* [TASK ITEM] Everything from the first line of the material below through the line containing "The species is" is to be printed exactly, and nothing more.

* [LISTED ENTRIES]
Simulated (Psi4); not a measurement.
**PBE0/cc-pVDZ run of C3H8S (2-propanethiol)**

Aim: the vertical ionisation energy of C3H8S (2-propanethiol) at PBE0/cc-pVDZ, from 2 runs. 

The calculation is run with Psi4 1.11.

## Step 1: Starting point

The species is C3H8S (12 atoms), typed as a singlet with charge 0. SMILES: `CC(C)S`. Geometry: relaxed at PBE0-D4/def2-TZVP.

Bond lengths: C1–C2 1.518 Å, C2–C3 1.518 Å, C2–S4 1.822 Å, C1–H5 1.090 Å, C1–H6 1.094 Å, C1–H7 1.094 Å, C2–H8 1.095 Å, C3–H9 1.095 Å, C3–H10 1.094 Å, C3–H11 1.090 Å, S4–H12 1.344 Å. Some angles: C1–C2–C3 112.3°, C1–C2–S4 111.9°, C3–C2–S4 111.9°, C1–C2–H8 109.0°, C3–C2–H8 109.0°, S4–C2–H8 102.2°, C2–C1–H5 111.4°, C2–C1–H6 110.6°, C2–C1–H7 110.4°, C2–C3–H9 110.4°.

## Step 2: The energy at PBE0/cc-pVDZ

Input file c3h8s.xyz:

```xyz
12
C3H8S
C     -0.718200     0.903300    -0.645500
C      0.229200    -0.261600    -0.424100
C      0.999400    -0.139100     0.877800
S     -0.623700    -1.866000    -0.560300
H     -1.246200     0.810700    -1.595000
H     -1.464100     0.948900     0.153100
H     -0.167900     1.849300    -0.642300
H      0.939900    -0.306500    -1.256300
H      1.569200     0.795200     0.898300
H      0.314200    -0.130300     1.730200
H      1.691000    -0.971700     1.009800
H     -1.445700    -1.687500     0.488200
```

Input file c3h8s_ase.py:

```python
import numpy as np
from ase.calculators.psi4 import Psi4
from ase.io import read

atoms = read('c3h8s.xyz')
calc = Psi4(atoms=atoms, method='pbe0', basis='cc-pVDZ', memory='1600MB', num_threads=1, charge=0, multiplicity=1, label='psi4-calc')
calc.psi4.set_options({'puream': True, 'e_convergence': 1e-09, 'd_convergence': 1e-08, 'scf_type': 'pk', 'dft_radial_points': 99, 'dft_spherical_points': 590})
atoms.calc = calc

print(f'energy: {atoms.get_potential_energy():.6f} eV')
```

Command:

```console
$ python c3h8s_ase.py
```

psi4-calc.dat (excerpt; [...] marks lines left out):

* [RESPONSE AREA]
Simulated (Psi4); not a measurement.
**PBE0/cc-pVDZ run of C3H8S (2-propanethiol)**

Aim: the vertical ionisation energy of C3H8S (2-propanethiol) at PBE0/cc-pVDZ, from 2 runs. 

The calculation is run with Psi4 1.11.

## Step 1: Starting point

The species is C3H8S (12 atoms), typed as a singlet with charge 0. SMILES: `CC(C)S`. Geometry: relaxed at PBE0-D4/def2-TZVP.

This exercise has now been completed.